### Work request
Starting at the line that has "moment, μB |" and stopping after the line that has "5.72 | -0.04 |", reproduce the listing below exactly; omit everything else.

= Beginning of Section =

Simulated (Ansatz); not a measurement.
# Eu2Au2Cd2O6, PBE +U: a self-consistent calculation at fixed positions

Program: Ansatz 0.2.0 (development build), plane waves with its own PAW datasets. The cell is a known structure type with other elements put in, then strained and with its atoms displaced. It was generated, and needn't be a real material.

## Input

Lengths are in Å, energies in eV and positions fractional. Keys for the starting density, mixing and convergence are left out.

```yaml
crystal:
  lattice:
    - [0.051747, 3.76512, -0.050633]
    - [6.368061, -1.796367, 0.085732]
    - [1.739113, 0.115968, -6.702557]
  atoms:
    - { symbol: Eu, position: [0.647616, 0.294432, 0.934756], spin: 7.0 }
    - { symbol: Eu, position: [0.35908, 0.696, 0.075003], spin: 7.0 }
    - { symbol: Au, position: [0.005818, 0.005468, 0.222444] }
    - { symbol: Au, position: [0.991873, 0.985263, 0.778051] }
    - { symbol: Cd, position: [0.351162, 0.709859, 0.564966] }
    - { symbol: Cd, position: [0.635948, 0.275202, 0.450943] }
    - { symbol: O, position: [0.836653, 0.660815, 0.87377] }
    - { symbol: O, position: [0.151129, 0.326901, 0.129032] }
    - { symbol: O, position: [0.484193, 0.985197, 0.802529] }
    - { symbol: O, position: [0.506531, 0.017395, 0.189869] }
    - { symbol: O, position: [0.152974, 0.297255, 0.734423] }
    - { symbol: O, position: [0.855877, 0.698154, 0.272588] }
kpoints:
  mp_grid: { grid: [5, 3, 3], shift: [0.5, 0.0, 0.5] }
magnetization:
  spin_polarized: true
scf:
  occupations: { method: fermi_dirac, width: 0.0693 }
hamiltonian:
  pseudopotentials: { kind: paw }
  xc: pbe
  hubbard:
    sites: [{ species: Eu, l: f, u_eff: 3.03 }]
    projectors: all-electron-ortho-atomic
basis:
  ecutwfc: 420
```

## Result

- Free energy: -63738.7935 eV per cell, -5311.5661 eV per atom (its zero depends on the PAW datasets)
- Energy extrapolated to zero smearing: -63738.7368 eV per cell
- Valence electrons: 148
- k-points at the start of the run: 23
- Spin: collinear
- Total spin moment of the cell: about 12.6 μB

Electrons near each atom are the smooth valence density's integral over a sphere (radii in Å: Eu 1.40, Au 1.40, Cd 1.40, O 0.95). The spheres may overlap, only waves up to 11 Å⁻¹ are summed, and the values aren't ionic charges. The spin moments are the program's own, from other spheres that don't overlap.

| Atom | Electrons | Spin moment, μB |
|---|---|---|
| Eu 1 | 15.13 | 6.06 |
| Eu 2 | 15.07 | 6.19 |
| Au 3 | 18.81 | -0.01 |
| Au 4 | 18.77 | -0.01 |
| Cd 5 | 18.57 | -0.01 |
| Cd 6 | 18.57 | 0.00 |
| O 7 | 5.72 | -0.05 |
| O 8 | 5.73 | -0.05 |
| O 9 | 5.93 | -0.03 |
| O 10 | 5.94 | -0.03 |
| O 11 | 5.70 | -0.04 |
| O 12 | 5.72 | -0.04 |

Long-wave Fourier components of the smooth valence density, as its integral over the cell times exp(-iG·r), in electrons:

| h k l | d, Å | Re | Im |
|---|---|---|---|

= End of Section =

### Answer area
| Atom | Electrons | Spin moment, μB |
|---|---|---|
| Eu 1 | 15.13 | 6.06 |
| Eu 2 | 15.07 | 6.19 |
| Au 3 | 18.81 | -0.01 |
| Au 4 | 18.77 | -0.01 |
| Cd 5 | 18.57 | -0.01 |
| Cd 6 | 18.57 | 0.00 |
| O 7 | 5.72 | -0.05 |
| O 8 | 5.73 | -0.05 |
| O 9 | 5.93 | -0.03 |
| O 10 | 5.94 | -0.03 |
| O 11 | 5.70 | -0.04 |
| O 12 | 5.72 | -0.04 |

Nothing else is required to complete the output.